> Brief: Are you able to quote each entry exactly as written?

> Information provided:
====================

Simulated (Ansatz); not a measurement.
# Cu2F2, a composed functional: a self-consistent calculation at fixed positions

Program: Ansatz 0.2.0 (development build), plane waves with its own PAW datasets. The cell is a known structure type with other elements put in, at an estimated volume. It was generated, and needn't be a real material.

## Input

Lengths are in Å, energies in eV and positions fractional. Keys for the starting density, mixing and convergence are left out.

====================

> Task response:
Simulated (Ansatz); not a measurement.
# Cu2F2, a composed functional: a self-consistent calculation at fixed positions

Program: Ansatz 0.2.0 (development build), plane waves with its own PAW datasets. The cell is a known structure type with other elements put in, at an estimated volume. It was generated, and needn't be a real material.

## Input

Lengths are in Å, energies in eV and positions fractional. Keys for the starting density, mixing and convergence are left out.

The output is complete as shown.